*** PROVIDED RECORDS
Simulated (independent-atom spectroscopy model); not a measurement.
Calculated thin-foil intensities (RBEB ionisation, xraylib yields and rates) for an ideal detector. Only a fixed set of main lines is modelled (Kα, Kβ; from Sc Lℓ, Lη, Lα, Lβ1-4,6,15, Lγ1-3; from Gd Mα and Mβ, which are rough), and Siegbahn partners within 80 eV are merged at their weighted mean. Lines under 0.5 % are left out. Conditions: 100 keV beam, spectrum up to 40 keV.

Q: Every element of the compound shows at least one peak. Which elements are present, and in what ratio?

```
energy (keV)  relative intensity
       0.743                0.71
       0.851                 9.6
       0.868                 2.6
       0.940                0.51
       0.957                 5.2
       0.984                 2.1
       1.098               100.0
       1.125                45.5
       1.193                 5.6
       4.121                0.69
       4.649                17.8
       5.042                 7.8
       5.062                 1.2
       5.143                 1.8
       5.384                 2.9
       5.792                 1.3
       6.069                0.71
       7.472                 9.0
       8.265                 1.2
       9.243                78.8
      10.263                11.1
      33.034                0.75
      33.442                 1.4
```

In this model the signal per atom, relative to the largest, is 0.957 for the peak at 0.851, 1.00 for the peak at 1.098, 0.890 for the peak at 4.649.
******

**WORK ITEM**
Transcribe the material in full, exactly as it is given.

**WRITTEN REPLY**
Simulated (independent-atom spectroscopy model); not a measurement.
Calculated thin-foil intensities (RBEB ionisation, xraylib yields and rates) for an ideal detector. Only a fixed set of main lines is modelled (Kα, Kβ; from Sc Lℓ, Lη, Lα, Lβ1-4,6,15, Lγ1-3; from Gd Mα and Mβ, which are rough), and Siegbahn partners within 80 eV are merged at their weighted mean. Lines under 0.5 % are left out. Conditions: 100 keV beam, spectrum up to 40 keV.

Q: Every element of the compound shows at least one peak. Which elements are present, and in what ratio?

```
energy (keV)  relative intensity
       0.743                0.71
       0.851                 9.6
       0.868                 2.6
       0.940                0.51
       0.957                 5.2
       0.984                 2.1
       1.098               100.0
       1.125                45.5
       1.193                 5.6
       4.121                0.69
       4.649                17.8
       5.042                 7.8
       5.062                 1.2
       5.143                 1.8
       5.384                 2.9
       5.792                 1.3
       6.069                0.71
       7.472                 9.0
       8.265                 1.2
       9.243                78.8
      10.263                11.1
      33.034                0.75
      33.442                 1.4
```

In this model the signal per atom, relative to the largest, is 0.957 for the peak at 0.851, 1.00 for the peak at 1.098, 0.890 for the peak at 4.649.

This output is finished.